Work task » Lift out, unaltered, the lines of the material below between the line holding "# SiH4S2: one change and its effect" and the line holding "The geometry comes", counting both.

Extracted data »
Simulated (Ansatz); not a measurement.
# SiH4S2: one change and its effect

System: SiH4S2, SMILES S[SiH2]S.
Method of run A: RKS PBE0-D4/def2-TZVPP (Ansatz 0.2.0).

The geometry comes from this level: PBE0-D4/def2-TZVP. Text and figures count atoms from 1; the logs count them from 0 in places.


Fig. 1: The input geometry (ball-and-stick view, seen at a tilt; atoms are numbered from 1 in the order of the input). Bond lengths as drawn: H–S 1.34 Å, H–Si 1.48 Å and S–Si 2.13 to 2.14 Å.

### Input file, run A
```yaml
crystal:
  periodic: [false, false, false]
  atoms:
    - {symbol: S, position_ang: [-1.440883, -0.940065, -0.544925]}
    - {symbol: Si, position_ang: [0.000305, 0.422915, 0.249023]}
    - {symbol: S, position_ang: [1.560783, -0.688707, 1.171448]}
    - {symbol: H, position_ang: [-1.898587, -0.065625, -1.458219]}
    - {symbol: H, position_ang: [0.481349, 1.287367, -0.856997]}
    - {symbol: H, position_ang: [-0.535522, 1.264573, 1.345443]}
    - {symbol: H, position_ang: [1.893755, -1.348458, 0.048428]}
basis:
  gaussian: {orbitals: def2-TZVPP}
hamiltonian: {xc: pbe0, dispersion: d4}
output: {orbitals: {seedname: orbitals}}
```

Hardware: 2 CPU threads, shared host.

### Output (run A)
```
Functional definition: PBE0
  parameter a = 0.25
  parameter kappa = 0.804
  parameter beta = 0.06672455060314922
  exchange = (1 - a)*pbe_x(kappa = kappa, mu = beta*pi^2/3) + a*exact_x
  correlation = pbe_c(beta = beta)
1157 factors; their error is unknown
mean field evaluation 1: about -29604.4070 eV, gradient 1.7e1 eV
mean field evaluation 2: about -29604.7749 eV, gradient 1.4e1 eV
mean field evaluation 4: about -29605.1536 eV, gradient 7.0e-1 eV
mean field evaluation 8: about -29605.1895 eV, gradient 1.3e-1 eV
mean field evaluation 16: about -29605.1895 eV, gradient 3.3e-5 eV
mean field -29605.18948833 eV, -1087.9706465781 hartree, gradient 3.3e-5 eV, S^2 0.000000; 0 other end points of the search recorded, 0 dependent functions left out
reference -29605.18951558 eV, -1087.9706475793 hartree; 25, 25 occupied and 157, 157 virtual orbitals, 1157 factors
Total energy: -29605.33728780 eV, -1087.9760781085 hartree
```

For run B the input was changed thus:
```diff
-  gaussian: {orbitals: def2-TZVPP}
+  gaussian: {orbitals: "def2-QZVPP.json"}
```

Task output »
# SiH4S2: one change and its effect

System: SiH4S2, SMILES S[SiH2]S.
Method of run A: RKS PBE0-D4/def2-TZVPP (Ansatz 0.2.0).

The geometry comes from this level: PBE0-D4/def2-TZVP. Text and figures count atoms from 1; the logs count them from 0 in places.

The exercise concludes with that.